## Material supplied
■ ■ ■ ■ ■ ■ ■

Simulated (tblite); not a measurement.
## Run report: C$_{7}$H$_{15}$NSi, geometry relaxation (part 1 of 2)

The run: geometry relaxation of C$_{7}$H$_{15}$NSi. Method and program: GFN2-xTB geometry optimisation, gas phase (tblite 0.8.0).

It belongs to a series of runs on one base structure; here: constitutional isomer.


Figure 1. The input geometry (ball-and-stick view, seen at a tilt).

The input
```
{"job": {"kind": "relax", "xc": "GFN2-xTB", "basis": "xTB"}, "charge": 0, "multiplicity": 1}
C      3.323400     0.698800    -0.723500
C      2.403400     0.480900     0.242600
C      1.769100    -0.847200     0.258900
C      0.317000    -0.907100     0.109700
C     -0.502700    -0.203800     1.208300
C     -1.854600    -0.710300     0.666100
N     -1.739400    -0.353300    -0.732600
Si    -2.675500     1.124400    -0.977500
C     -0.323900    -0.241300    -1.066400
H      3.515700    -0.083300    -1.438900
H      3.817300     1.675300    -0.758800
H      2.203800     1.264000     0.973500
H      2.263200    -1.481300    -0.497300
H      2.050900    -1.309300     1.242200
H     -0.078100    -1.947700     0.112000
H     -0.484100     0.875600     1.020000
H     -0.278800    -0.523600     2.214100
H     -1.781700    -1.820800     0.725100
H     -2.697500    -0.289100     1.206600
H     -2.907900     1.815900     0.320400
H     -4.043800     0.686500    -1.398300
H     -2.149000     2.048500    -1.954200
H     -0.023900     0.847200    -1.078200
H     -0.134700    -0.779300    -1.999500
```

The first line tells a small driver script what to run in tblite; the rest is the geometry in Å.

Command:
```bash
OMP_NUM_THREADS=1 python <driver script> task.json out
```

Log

■ ■ ■ ■ ■ ■ ■

## Required action
Give back exactly the lines of the listing above, starting with its first line and ending with the line that holds "The run: geometry".

## Response
Simulated (tblite); not a measurement.
## Run report: C$_{7}$H$_{15}$NSi, geometry relaxation (part 1 of 2)

The run: geometry relaxation of C$_{7}$H$_{15}$NSi. Method and program: GFN2-xTB geometry optimisation, gas phase (tblite 0.8.0).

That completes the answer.